== Segment start ==
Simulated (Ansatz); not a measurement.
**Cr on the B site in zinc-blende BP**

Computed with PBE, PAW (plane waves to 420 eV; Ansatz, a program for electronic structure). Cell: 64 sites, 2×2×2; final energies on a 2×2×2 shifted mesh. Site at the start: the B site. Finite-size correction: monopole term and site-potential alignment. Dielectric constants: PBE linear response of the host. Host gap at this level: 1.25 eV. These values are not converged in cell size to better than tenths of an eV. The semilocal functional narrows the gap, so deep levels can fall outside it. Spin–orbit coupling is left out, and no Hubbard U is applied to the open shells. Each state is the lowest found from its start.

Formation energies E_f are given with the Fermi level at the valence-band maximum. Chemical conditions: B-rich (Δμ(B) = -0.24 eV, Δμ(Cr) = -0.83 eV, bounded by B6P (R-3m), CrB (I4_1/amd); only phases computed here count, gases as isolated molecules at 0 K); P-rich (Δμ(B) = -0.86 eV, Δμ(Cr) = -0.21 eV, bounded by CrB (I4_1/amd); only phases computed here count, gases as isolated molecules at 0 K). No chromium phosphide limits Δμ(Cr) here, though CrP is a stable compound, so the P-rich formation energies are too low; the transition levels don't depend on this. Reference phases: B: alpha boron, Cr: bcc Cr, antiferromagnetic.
== Segment end ==

**Work item**
Each line from the top of the records through the one with "Computed with PBE, PAW" should be returned exactly. Leave out everything else.

**Reply**
Simulated (Ansatz); not a measurement.
**Cr on the B site in zinc-blende BP**

Computed with PBE, PAW (plane waves to 420 eV; Ansatz, a program for electronic structure). Cell: 64 sites, 2×2×2; final energies on a 2×2×2 shifted mesh. Site at the start: the B site. Finite-size correction: monopole term and site-potential alignment. Dielectric constants: PBE linear response of the host. Host gap at this level: 1.25 eV. These values are not converged in cell size to better than tenths of an eV. The semilocal functional narrows the gap, so deep levels can fall outside it. Spin–orbit coupling is left out, and no Hubbard U is applied to the open shells. Each state is the lowest found from its start.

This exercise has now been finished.